◆ Work request:
Each record must be retyped word for word.

[Dataset]

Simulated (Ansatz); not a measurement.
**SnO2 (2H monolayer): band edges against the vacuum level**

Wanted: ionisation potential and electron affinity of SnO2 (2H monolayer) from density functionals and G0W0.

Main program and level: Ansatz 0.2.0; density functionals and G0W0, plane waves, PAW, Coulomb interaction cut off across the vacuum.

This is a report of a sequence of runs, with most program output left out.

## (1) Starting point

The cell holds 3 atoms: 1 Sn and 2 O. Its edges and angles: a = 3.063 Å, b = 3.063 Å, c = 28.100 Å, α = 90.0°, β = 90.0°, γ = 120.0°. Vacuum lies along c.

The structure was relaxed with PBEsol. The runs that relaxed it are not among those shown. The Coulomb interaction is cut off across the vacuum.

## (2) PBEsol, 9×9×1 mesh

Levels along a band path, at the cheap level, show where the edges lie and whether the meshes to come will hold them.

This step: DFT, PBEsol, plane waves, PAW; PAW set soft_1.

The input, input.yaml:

[/Dataset]

◆ Task solution:
Simulated (Ansatz); not a measurement.
**SnO2 (2H monolayer): band edges against the vacuum level**

Wanted: ionisation potential and electron affinity of SnO2 (2H monolayer) from density functionals and G0W0.

Main program and level: Ansatz 0.2.0; density functionals and G0W0, plane waves, PAW, Coulomb interaction cut off across the vacuum.

This is a report of a sequence of runs, with most program output left out.

## (1) Starting point

The cell holds 3 atoms: 1 Sn and 2 O. Its edges and angles: a = 3.063 Å, b = 3.063 Å, c = 28.100 Å, α = 90.0°, β = 90.0°, γ = 120.0°. Vacuum lies along c.

The structure was relaxed with PBEsol. The runs that relaxed it are not among those shown. The Coulomb interaction is cut off across the vacuum.

## (2) PBEsol, 9×9×1 mesh

Levels along a band path, at the cheap level, show where the edges lie and whether the meshes to come will hold them.

This step: DFT, PBEsol, plane waves, PAW; PAW set soft_1.

The input, input.yaml:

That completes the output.